EXCERPTED DATA:
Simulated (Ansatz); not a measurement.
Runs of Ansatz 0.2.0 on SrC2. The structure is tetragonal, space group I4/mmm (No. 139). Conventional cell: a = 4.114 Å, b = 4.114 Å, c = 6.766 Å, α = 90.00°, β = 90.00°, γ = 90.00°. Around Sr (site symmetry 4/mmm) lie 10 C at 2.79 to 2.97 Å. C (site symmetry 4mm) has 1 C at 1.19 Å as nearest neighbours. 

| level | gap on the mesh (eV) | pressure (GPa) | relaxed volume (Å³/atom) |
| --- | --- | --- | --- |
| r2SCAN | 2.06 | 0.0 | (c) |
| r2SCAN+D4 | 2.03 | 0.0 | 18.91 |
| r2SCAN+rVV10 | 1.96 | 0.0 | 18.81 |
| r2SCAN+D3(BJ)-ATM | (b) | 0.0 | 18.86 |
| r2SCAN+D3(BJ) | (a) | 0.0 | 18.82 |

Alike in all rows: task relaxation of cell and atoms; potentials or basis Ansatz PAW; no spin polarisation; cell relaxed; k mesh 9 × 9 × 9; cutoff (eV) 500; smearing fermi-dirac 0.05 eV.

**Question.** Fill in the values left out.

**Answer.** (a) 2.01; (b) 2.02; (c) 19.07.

ACTIVITY:
Each of the records is to be written out again exactly.

WRITTEN SOLUTION:
Simulated (Ansatz); not a measurement.
Runs of Ansatz 0.2.0 on SrC2. The structure is tetragonal, space group I4/mmm (No. 139). Conventional cell: a = 4.114 Å, b = 4.114 Å, c = 6.766 Å, α = 90.00°, β = 90.00°, γ = 90.00°. Around Sr (site symmetry 4/mmm) lie 10 C at 2.79 to 2.97 Å. C (site symmetry 4mm) has 1 C at 1.19 Å as nearest neighbours. 

| level | gap on the mesh (eV) | pressure (GPa) | relaxed volume (Å³/atom) |
| --- | --- | --- | --- |
| r2SCAN | 2.06 | 0.0 | (c) |
| r2SCAN+D4 | 2.03 | 0.0 | 18.91 |
| r2SCAN+rVV10 | 1.96 | 0.0 | 18.81 |
| r2SCAN+D3(BJ)-ATM | (b) | 0.0 | 18.86 |
| r2SCAN+D3(BJ) | (a) | 0.0 | 18.82 |

Alike in all rows: task relaxation of cell and atoms; potentials or basis Ansatz PAW; no spin polarisation; cell relaxed; k mesh 9 × 9 × 9; cutoff (eV) 500; smearing fermi-dirac 0.05 eV.

**Question.** Fill in the values left out.

**Answer.** (a) 2.01; (b) 2.02; (c) 19.07.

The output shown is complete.